▶ _Work request_
Your job with the data below: print everything from the line that holds "Q: Predict the energy per atom (σ→0)." down to the line that holds "Total energies compare", ends included, exactly, and nothing else.

───
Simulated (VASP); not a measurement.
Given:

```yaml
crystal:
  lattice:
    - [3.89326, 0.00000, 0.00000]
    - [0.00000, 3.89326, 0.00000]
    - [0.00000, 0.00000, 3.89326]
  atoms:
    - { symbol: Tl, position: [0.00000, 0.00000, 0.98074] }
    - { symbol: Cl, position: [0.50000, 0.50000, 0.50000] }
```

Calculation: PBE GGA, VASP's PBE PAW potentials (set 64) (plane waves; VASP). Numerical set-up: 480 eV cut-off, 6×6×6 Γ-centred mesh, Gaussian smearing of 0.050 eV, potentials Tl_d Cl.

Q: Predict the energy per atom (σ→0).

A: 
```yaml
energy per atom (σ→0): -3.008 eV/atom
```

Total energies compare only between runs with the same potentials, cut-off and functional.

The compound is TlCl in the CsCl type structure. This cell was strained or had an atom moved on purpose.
───

▶ _Task response_
Q: Predict the energy per atom (σ→0).

A: 
```yaml
energy per atom (σ→0): -3.008 eV/atom
```

Total energies compare only between runs with the same potentials, cut-off and functional.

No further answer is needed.